########################################

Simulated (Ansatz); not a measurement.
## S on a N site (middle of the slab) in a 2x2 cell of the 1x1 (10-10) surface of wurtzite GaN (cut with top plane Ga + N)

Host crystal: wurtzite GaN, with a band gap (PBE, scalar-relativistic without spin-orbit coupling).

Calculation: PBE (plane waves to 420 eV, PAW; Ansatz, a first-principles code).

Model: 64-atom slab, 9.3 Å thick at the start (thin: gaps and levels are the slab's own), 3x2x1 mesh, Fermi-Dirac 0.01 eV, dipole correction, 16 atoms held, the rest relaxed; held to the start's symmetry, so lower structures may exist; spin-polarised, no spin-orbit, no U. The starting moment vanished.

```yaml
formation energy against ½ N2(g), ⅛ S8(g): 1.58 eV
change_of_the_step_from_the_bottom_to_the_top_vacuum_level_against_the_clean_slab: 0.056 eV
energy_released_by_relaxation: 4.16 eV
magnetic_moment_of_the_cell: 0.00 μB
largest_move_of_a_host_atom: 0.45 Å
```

########################################

__ASSIGNMENT__:
Look above for the line with "Host crystal: wurtzite" and the line with "Calculation: PBE (plane", and reproduce exactly those two lines plus every line between, nothing more.

__WORKED SOLUTION__:
Host crystal: wurtzite GaN, with a band gap (PBE, scalar-relativistic without spin-orbit coupling).

Calculation: PBE (plane waves to 420 eV, PAW; Ansatz, a first-principles code).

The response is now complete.